- **GIVEN RECORDS**
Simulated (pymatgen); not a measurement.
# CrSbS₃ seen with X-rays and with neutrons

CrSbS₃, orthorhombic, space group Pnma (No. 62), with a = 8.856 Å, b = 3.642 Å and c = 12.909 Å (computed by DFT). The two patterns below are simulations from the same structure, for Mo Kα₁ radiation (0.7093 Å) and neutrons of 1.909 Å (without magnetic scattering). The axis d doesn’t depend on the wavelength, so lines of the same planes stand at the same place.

- **WORK ORDER**
In this exercise, repeat the entries above verbatim.

- **RESPONSE**
Simulated (pymatgen); not a measurement.
# CrSbS₃ seen with X-rays and with neutrons

CrSbS₃, orthorhombic, space group Pnma (No. 62), with a = 8.856 Å, b = 3.642 Å and c = 12.909 Å (computed by DFT). The two patterns below are simulations from the same structure, for Mo Kα₁ radiation (0.7093 Å) and neutrons of 1.909 Å (without magnetic scattering). The axis d doesn’t depend on the wavelength, so lines of the same planes stand at the same place.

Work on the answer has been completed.